◆ **Data under study**
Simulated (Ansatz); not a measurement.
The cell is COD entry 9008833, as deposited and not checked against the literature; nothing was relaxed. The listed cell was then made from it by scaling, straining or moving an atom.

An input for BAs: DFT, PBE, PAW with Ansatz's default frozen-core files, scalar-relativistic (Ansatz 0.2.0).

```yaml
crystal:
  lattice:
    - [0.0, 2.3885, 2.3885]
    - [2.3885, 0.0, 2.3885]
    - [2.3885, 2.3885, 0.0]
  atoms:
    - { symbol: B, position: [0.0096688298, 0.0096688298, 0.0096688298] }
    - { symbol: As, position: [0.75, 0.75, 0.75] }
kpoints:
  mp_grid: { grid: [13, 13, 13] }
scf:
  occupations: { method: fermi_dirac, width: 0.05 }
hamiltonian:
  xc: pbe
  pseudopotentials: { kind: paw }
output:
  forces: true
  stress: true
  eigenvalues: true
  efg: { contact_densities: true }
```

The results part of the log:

◆ **Assigned task**
Return the lines above exactly, keeping every word.

◆ **Exercise solution**
Simulated (Ansatz); not a measurement.
The cell is COD entry 9008833, as deposited and not checked against the literature; nothing was relaxed. The listed cell was then made from it by scaling, straining or moving an atom.

An input for BAs: DFT, PBE, PAW with Ansatz's default frozen-core files, scalar-relativistic (Ansatz 0.2.0).

```yaml
crystal:
  lattice:
    - [0.0, 2.3885, 2.3885]
    - [2.3885, 0.0, 2.3885]
    - [2.3885, 2.3885, 0.0]
  atoms:
    - { symbol: B, position: [0.0096688298, 0.0096688298, 0.0096688298] }
    - { symbol: As, position: [0.75, 0.75, 0.75] }
kpoints:
  mp_grid: { grid: [13, 13, 13] }
scf:
  occupations: { method: fermi_dirac, width: 0.05 }
hamiltonian:
  xc: pbe
  pseudopotentials: { kind: paw }
output:
  forces: true
  stress: true
  eigenvalues: true
  efg: { contact_densities: true }
```

The results part of the log:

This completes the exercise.